-- TASK ITEM --
Beginning with the first line, please return the entries exactly through the line that contains "cell | 22 | 22 |", and leave out all later lines.

-- RAW DATA --
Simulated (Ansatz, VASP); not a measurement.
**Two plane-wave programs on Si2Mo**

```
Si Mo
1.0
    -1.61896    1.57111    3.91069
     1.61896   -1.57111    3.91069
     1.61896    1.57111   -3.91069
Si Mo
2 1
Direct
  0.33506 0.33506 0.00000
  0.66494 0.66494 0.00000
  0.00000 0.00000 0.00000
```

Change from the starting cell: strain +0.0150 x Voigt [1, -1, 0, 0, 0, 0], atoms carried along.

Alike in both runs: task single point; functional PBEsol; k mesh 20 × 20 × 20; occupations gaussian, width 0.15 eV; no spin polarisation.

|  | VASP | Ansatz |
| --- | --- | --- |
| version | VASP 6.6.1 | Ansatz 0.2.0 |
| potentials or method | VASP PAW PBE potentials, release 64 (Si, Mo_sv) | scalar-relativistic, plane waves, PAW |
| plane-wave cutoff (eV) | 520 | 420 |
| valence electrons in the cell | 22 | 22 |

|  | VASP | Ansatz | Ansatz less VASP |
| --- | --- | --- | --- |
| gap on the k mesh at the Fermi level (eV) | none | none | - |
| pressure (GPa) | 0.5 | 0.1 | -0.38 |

-- YOUR SOLUTION --
Simulated (Ansatz, VASP); not a measurement.
**Two plane-wave programs on Si2Mo**

```
Si Mo
1.0
    -1.61896    1.57111    3.91069
     1.61896   -1.57111    3.91069
     1.61896    1.57111   -3.91069
Si Mo
2 1
Direct
  0.33506 0.33506 0.00000
  0.66494 0.66494 0.00000
  0.00000 0.00000 0.00000
```

Change from the starting cell: strain +0.0150 x Voigt [1, -1, 0, 0, 0, 0], atoms carried along.

Alike in both runs: task single point; functional PBEsol; k mesh 20 × 20 × 20; occupations gaussian, width 0.15 eV; no spin polarisation.

|  | VASP | Ansatz |
| --- | --- | --- |
| version | VASP 6.6.1 | Ansatz 0.2.0 |
| potentials or method | VASP PAW PBE potentials, release 64 (Si, Mo_sv) | scalar-relativistic, plane waves, PAW |
| plane-wave cutoff (eV) | 520 | 420 |
| valence electrons in the cell | 22 | 22 |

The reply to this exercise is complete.